* Work instruction: Nothing in the records may change. Print them all again.

*** Block opens ***

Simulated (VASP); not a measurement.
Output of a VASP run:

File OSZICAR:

*** Block closes ***

* Exercise response:
Simulated (VASP); not a measurement.
Output of a VASP run:

File OSZICAR:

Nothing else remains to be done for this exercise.